__________________________________________________

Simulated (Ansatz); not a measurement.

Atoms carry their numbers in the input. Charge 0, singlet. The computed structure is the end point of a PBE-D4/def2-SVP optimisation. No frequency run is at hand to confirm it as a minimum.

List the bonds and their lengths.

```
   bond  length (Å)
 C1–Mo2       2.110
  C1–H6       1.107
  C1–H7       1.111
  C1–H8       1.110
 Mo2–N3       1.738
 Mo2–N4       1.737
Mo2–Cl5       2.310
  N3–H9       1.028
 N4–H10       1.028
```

__________________________________________________

WORK REQUEST: Every record in the material above should be set down exactly.

ANSWER BOX:
Simulated (Ansatz); not a measurement.

Atoms carry their numbers in the input. Charge 0, singlet. The computed structure is the end point of a PBE-D4/def2-SVP optimisation. No frequency run is at hand to confirm it as a minimum.

List the bonds and their lengths.

```
   bond  length (Å)
 C1–Mo2       2.110
  C1–H6       1.107
  C1–H7       1.111
  C1–H8       1.110
 Mo2–N3       1.738
 Mo2–N4       1.737
Mo2–Cl5       2.310
  N3–H9       1.028
 N4–H10       1.028
```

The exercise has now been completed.